# Work item:
Repeat the lines of the data exactly, from the first one through the one that contains "Numerical settings: plane-wave".

########################################

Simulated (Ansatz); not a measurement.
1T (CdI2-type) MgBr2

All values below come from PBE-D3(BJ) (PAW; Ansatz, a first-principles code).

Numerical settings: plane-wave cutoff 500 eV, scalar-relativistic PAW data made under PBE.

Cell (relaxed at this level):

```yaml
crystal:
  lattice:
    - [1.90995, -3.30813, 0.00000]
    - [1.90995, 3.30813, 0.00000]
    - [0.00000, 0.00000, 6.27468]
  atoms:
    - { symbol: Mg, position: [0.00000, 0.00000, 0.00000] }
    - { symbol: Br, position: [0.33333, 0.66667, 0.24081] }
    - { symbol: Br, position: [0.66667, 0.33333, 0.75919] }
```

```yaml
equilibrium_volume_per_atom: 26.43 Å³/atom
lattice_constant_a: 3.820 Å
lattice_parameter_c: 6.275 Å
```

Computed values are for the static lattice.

########################################

# Written response:
Simulated (Ansatz); not a measurement.
1T (CdI2-type) MgBr2

All values below come from PBE-D3(BJ) (PAW; Ansatz, a first-principles code).

Numerical settings: plane-wave cutoff 500 eV, scalar-relativistic PAW data made under PBE.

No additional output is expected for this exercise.